**Requirement**. Look below for the line that has "The job ended". Set down the lines from there through the line that has "0.00 | 83.82 |", exactly as written.

**Dataset**.
- - - - -

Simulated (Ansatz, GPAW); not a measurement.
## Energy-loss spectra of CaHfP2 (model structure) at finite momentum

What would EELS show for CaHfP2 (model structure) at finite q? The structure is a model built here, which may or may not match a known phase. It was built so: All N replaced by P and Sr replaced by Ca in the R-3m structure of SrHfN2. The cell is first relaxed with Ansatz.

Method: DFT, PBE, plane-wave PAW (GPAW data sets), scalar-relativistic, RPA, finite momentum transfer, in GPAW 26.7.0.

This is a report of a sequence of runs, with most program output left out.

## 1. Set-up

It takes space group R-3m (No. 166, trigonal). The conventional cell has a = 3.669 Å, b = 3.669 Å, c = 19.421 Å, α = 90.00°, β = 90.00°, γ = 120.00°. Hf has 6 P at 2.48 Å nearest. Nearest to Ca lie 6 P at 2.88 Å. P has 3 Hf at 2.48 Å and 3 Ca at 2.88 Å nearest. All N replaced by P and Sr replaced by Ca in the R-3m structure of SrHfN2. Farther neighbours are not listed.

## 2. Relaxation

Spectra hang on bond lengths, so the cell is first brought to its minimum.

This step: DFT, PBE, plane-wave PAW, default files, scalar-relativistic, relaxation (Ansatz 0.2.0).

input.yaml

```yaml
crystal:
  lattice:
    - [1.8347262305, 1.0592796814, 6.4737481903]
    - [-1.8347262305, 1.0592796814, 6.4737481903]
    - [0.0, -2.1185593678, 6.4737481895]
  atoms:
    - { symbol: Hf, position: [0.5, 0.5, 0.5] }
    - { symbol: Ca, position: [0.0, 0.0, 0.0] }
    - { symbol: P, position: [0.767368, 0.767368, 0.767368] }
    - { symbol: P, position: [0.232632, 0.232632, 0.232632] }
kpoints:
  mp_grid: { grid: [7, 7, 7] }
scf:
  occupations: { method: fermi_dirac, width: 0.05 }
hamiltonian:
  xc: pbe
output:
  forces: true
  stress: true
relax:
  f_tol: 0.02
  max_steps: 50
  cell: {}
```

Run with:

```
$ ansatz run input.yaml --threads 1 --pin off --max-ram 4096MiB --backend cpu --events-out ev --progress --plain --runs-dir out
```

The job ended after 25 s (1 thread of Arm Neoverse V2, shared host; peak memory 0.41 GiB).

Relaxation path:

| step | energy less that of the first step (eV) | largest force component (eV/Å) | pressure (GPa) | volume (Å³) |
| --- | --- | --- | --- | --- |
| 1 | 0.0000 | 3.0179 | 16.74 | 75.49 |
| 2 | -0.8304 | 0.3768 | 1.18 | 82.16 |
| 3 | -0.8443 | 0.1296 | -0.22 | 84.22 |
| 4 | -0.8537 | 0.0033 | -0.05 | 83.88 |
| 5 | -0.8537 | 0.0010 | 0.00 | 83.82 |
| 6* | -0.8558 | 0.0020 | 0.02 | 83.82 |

- - - - -

**Solution**.
The job ended after 25 s (1 thread of Arm Neoverse V2, shared host; peak memory 0.41 GiB).

Relaxation path:

| step | energy less that of the first step (eV) | largest force component (eV/Å) | pressure (GPa) | volume (Å³) |
| --- | --- | --- | --- | --- |
| 1 | 0.0000 | 3.0179 | 16.74 | 75.49 |
| 2 | -0.8304 | 0.3768 | 1.18 | 82.16 |
| 3 | -0.8443 | 0.1296 | -0.22 | 84.22 |
| 4 | -0.8537 | 0.0033 | -0.05 | 83.88 |
| 5 | -0.8537 | 0.0010 | 0.00 | 83.82 |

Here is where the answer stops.